═══ Extracted material ═══

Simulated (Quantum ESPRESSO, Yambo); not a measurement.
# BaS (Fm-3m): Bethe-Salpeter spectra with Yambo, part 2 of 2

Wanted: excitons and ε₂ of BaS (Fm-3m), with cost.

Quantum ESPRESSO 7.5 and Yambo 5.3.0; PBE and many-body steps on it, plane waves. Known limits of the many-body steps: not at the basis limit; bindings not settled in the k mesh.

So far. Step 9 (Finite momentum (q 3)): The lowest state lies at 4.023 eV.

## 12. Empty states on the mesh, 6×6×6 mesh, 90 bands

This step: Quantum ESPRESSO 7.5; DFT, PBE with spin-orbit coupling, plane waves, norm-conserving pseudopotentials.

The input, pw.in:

═══

Please restate the material above exactly, line by line.

Simulated (Quantum ESPRESSO, Yambo); not a measurement.
# BaS (Fm-3m): Bethe-Salpeter spectra with Yambo, part 2 of 2

Wanted: excitons and ε₂ of BaS (Fm-3m), with cost.

Quantum ESPRESSO 7.5 and Yambo 5.3.0; PBE and many-body steps on it, plane waves. Known limits of the many-body steps: not at the basis limit; bindings not settled in the k mesh.

So far. Step 9 (Finite momentum (q 3)): The lowest state lies at 4.023 eV.

## 12. Empty states on the mesh, 6×6×6 mesh, 90 bands

This step: Quantum ESPRESSO 7.5; DFT, PBE with spin-orbit coupling, plane waves, norm-conserving pseudopotentials.

The input, pw.in:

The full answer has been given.